▸ **EXTRACTED INFORMATION**:
***
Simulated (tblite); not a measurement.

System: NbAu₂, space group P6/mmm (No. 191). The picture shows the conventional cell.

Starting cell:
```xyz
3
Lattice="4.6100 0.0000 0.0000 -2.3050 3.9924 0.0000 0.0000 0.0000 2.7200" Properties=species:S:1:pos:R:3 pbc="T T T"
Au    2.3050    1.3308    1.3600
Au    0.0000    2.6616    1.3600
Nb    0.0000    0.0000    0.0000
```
***

▸ **EXERCISE**: Copy out the full set of records precisely, leaving nothing out.

▸ **TASK RESULT**:
Simulated (tblite); not a measurement.

System: NbAu₂, space group P6/mmm (No. 191). The picture shows the conventional cell.

Starting cell:
```xyz
3
Lattice="4.6100 0.0000 0.0000 -2.3050 3.9924 0.0000 0.0000 0.0000 2.7200" Properties=species:S:1:pos:R:3 pbc="T T T"
Au    2.3050    1.3308    1.3600
Au    0.0000    2.6616    1.3600
Nb    0.0000    0.0000    0.0000
```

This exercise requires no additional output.